*Work instruction*
All lines from the first line of the material up to and including the line with "Anatase (TiO₂) in" must be copied exactly, and no others.

*Dataset records*
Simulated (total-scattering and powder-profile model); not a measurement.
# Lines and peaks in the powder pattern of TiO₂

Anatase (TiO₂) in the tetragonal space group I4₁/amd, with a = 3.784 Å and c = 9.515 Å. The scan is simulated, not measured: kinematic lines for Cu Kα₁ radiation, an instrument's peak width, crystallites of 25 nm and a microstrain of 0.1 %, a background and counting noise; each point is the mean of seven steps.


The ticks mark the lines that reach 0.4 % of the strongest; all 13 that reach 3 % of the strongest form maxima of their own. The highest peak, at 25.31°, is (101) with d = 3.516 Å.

*Expected answer*
Simulated (total-scattering and powder-profile model); not a measurement.
# Lines and peaks in the powder pattern of TiO₂

Anatase (TiO₂) in the tetragonal space group I4₁/amd, with a = 3.784 Å and c = 9.515 Å. The scan is simulated, not measured: kinematic lines for Cu Kα₁ radiation, an instrument's peak width, crystallites of 25 nm and a microstrain of 0.1 %, a background and counting noise; each point is the mean of seven steps.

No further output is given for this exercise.